- **Work task**: Everything from the first line of the material below through the line containing "The questions are" must be retyped exactly, and nothing past it.

┌─ Listed records

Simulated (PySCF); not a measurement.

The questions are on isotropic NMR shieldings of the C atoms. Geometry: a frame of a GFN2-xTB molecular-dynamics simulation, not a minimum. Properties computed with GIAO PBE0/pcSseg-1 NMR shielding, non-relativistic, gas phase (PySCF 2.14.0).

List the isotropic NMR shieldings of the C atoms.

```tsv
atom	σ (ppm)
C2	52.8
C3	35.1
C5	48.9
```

└─

- **Problem solution**:
Simulated (PySCF); not a measurement.

The questions are on isotropic NMR shieldings of the C atoms. Geometry: a frame of a GFN2-xTB molecular-dynamics simulation, not a minimum. Properties computed with GIAO PBE0/pcSseg-1 NMR shielding, non-relativistic, gas phase (PySCF 2.14.0).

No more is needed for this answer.